Set down every entry again, exactly as it appears.

□ □ □ □ □

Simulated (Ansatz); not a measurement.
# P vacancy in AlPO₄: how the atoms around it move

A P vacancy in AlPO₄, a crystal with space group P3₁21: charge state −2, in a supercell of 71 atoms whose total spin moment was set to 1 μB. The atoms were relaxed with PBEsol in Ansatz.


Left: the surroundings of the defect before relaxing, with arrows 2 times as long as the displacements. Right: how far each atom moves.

□ □ □ □ □

[ANSWER BOX]
Simulated (Ansatz); not a measurement.
# P vacancy in AlPO₄: how the atoms around it move

A P vacancy in AlPO₄, a crystal with space group P3₁21: charge state −2, in a supercell of 71 atoms whose total spin moment was set to 1 μB. The atoms were relaxed with PBEsol in Ansatz.


Left: the surroundings of the defect before relaxing, with arrows 2 times as long as the displacements. Right: how far each atom moves.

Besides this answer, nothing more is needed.